Top of DATA FOR ANALYSIS

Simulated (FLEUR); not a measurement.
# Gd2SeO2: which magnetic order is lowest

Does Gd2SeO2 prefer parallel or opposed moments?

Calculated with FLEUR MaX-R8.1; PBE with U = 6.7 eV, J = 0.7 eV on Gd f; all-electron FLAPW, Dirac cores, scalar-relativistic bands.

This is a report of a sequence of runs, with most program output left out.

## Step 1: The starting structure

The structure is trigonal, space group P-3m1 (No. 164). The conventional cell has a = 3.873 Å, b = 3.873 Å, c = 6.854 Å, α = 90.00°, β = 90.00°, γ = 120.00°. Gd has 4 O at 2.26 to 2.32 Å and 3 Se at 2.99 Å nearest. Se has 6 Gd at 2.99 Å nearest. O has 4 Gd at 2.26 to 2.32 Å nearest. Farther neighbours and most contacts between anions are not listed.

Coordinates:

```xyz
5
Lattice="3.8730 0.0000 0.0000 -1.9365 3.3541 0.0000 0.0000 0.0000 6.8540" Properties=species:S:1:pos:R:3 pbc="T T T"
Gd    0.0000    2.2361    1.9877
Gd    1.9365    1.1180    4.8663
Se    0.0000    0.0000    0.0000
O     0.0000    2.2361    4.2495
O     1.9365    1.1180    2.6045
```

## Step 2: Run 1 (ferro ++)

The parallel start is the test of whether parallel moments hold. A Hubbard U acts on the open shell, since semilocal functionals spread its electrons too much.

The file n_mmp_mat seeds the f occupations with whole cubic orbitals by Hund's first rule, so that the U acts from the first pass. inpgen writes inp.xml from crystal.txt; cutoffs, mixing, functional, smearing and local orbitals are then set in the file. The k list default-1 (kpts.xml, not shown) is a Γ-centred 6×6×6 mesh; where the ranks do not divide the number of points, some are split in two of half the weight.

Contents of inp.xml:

Bottom of DATA FOR ANALYSIS

• EXERCISE: What you give back should be exactly the lines of the data above from the line with "## Step 2: Run 1 (ferro ++)" through the line with "The file n_mmp_mat", both of those included, and nothing more.

• RESPONSE:
## Step 2: Run 1 (ferro ++)

The parallel start is the test of whether parallel moments hold. A Hubbard U acts on the open shell, since semilocal functionals spread its electrons too much.

The file n_mmp_mat seeds the f occupations with whole cubic orbitals by Hund's first rule, so that the U acts from the first pass. inpgen writes inp.xml from crystal.txt; cutoffs, mixing, functional, smearing and local orbitals are then set in the file. The k list default-1 (kpts.xml, not shown) is a Γ-centred 6×6×6 mesh; where the ranks do not divide the number of points, some are split in two of half the weight.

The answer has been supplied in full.